__Action item__: Output all entries verbatim.

◇ ◇ ◇
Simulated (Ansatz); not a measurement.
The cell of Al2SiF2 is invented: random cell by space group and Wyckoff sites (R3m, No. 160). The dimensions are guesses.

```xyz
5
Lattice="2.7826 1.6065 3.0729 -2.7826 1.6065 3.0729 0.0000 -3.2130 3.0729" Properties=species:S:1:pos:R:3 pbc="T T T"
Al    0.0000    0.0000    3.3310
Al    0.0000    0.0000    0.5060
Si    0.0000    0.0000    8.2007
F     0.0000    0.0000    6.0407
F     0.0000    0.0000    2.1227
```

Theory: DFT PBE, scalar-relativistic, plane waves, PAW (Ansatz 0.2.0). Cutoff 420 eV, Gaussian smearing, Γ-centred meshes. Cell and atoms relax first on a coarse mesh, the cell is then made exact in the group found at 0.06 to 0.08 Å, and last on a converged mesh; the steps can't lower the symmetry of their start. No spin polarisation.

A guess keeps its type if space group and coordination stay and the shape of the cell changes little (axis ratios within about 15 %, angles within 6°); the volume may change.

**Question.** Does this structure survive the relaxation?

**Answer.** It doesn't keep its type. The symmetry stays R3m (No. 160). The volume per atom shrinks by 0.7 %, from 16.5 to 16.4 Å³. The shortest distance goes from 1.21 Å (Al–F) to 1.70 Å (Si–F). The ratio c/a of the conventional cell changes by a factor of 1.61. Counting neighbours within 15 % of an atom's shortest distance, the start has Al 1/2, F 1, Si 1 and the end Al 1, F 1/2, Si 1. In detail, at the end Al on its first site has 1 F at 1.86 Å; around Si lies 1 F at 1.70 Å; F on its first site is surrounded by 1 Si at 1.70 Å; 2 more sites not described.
◇ ◇ ◇

__Solution__:
Simulated (Ansatz); not a measurement.
The cell of Al2SiF2 is invented: random cell by space group and Wyckoff sites (R3m, No. 160). The dimensions are guesses.

```xyz
5
Lattice="2.7826 1.6065 3.0729 -2.7826 1.6065 3.0729 0.0000 -3.2130 3.0729" Properties=species:S:1:pos:R:3 pbc="T T T"
Al    0.0000    0.0000    3.3310
Al    0.0000    0.0000    0.5060
Si    0.0000    0.0000    8.2007
F     0.0000    0.0000    6.0407
F     0.0000    0.0000    2.1227
```

Theory: DFT PBE, scalar-relativistic, plane waves, PAW (Ansatz 0.2.0). Cutoff 420 eV, Gaussian smearing, Γ-centred meshes. Cell and atoms relax first on a coarse mesh, the cell is then made exact in the group found at 0.06 to 0.08 Å, and last on a converged mesh; the steps can't lower the symmetry of their start. No spin polarisation.

A guess keeps its type if space group and coordination stay and the shape of the cell changes little (axis ratios within about 15 %, angles within 6°); the volume may change.

**Question.** Does this structure survive the relaxation?

**Answer.** It doesn't keep its type. The symmetry stays R3m (No. 160). The volume per atom shrinks by 0.7 %, from 16.5 to 16.4 Å³. The shortest distance goes from 1.21 Å (Al–F) to 1.70 Å (Si–F). The ratio c/a of the conventional cell changes by a factor of 1.61. Counting neighbours within 15 % of an atom's shortest distance, the start has Al 1/2, F 1, Si 1 and the end Al 1, F 1/2, Si 1. In detail, at the end Al on its first site has 1 F at 1.86 Å; around Si lies 1 F at 1.70 Å; F on its first site is surrounded by 1 Si at 1.70 Å; 2 more sites not described.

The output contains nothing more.